■ Assigned task
Please set down the listing exactly, from the first line to the last.

═══ Entries supplied

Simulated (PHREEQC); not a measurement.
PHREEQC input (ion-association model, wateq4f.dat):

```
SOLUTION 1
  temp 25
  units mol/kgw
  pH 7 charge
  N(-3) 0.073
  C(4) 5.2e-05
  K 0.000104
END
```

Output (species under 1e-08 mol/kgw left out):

══════

■ Written reply
Simulated (PHREEQC); not a measurement.
PHREEQC input (ion-association model, wateq4f.dat):

```
SOLUTION 1
  temp 25
  units mol/kgw
  pH 7 charge
  N(-3) 0.073
  C(4) 5.2e-05
  K 0.000104
END
```

Output (species under 1e-08 mol/kgw left out):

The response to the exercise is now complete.